- Work request
Reproduce exactly the opening lines of the listing, stopping after the line that contains "Levels (all Ansatz, a" and including it.

- Information
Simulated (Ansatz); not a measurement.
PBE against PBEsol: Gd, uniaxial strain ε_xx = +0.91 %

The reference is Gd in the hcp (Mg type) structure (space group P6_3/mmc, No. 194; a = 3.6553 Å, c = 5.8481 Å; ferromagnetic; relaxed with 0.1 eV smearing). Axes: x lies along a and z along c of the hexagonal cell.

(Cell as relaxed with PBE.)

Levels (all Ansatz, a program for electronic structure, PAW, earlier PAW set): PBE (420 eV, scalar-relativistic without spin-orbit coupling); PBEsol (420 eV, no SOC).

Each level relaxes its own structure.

- Answer space
Simulated (Ansatz); not a measurement.
PBE against PBEsol: Gd, uniaxial strain ε_xx = +0.91 %

The reference is Gd in the hcp (Mg type) structure (space group P6_3/mmc, No. 194; a = 3.6553 Å, c = 5.8481 Å; ferromagnetic; relaxed with 0.1 eV smearing). Axes: x lies along a and z along c of the hexagonal cell.

(Cell as relaxed with PBE.)

Levels (all Ansatz, a program for electronic structure, PAW, earlier PAW set): PBE (420 eV, scalar-relativistic without spin-orbit coupling); PBEsol (420 eV, no SOC).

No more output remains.